(DATA EXTRACT begins)
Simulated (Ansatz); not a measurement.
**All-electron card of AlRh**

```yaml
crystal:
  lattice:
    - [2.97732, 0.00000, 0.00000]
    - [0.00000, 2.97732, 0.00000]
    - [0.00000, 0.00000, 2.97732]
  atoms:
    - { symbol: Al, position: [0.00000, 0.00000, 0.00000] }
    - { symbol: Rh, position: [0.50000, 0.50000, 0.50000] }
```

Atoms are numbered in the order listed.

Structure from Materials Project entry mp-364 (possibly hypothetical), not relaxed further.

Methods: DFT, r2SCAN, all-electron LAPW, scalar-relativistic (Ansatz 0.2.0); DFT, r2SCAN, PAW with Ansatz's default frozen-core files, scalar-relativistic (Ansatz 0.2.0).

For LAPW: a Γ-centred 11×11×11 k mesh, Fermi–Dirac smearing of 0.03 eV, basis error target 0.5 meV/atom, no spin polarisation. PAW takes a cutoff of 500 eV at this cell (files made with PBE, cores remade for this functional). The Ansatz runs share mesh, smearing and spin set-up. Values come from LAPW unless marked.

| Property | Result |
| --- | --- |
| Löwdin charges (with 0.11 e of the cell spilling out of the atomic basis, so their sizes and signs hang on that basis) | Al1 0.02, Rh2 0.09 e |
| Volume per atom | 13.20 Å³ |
(DATA EXTRACT ends)

▶ [WORK INSTRUCTION]: Return a word-for-word copy of the lines above from the one holding "Property | Result |" through the one holding "Rh2 0.09 e |", with both of them included and nothing besides.

▶ [TASK RESULT]:
| Property | Result |
| --- | --- |
| Löwdin charges (with 0.11 e of the cell spilling out of the atomic basis, so their sizes and signs hang on that basis) | Al1 0.02, Rh2 0.09 e |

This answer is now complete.